▶ _Work item_: Transcribe the lines from the start of the data below through the line with "eV | fixed |", word for word and nothing more.

▶ _Given information_:
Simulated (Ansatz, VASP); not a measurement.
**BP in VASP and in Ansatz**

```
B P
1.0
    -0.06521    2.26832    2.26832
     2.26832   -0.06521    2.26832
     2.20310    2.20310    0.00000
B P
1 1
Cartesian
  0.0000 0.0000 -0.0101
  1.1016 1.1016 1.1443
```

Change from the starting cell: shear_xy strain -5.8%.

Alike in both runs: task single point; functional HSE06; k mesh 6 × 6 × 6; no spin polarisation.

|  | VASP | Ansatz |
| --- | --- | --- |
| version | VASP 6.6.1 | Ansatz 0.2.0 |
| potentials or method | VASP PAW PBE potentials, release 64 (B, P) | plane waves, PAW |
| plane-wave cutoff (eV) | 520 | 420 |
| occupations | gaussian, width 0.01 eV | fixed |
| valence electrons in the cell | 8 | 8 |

▶ _Your solution_:
Simulated (Ansatz, VASP); not a measurement.
**BP in VASP and in Ansatz**

```
B P
1.0
    -0.06521    2.26832    2.26832
     2.26832   -0.06521    2.26832
     2.20310    2.20310    0.00000
B P
1 1
Cartesian
  0.0000 0.0000 -0.0101
  1.1016 1.1016 1.1443
```

Change from the starting cell: shear_xy strain -5.8%.

Alike in both runs: task single point; functional HSE06; k mesh 6 × 6 × 6; no spin polarisation.

|  | VASP | Ansatz |
| --- | --- | --- |
| version | VASP 6.6.1 | Ansatz 0.2.0 |
| potentials or method | VASP PAW PBE potentials, release 64 (B, P) | plane waves, PAW |
| plane-wave cutoff (eV) | 520 | 420 |
| occupations | gaussian, width 0.01 eV | fixed |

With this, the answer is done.